[EXERCISE DATA]
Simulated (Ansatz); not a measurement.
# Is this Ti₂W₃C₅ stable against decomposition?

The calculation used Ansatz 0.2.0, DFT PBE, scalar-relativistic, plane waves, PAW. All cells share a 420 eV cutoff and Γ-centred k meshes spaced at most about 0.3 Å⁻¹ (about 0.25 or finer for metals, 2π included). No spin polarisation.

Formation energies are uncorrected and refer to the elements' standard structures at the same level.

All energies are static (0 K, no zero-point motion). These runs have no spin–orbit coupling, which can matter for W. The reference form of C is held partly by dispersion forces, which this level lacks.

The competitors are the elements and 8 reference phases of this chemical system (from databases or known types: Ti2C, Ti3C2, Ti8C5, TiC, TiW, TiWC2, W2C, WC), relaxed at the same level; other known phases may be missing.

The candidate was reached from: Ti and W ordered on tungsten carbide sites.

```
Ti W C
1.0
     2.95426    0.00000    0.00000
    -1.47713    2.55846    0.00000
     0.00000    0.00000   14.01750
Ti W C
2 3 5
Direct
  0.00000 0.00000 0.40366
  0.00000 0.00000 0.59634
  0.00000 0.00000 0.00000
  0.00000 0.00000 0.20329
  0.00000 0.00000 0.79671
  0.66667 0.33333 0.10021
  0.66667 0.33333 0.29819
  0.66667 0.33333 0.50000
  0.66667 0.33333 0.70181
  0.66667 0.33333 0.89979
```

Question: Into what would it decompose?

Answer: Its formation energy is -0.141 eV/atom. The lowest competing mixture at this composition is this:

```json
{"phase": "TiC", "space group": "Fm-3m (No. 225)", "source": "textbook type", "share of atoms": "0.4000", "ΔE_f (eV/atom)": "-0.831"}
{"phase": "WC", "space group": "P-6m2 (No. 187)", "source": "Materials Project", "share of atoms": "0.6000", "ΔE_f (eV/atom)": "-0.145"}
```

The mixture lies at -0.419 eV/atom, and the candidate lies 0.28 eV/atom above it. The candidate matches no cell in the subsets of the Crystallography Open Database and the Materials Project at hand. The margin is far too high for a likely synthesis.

[WORK ORDER] Take the entries above and copy them exactly from the first line through the line with "The calculation used"; leave out every line after it.

[PROBLEM SOLUTION]
Simulated (Ansatz); not a measurement.
# Is this Ti₂W₃C₅ stable against decomposition?

The calculation used Ansatz 0.2.0, DFT PBE, scalar-relativistic, plane waves, PAW. All cells share a 420 eV cutoff and Γ-centred k meshes spaced at most about 0.3 Å⁻¹ (about 0.25 or finer for metals, 2π included). No spin polarisation.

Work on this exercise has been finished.